- [Brief] Type out the entries again, keeping every word unchanged.

--

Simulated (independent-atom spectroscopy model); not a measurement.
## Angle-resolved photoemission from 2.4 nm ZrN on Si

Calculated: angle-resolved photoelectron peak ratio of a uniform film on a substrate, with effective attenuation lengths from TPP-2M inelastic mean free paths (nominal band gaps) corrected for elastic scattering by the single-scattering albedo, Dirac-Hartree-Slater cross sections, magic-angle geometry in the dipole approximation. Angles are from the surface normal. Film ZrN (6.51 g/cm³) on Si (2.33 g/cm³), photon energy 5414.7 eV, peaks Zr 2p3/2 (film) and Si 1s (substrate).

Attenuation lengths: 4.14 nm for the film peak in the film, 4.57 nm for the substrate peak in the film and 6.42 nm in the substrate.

--

- [Response]
Simulated (independent-atom spectroscopy model); not a measurement.
## Angle-resolved photoemission from 2.4 nm ZrN on Si

Calculated: angle-resolved photoelectron peak ratio of a uniform film on a substrate, with effective attenuation lengths from TPP-2M inelastic mean free paths (nominal band gaps) corrected for elastic scattering by the single-scattering albedo, Dirac-Hartree-Slater cross sections, magic-angle geometry in the dipole approximation. Angles are from the surface normal. Film ZrN (6.51 g/cm³) on Si (2.33 g/cm³), photon energy 5414.7 eV, peaks Zr 2p3/2 (film) and Si 1s (substrate).

Attenuation lengths: 4.14 nm for the film peak in the film, 4.57 nm for the substrate peak in the film and 6.42 nm in the substrate.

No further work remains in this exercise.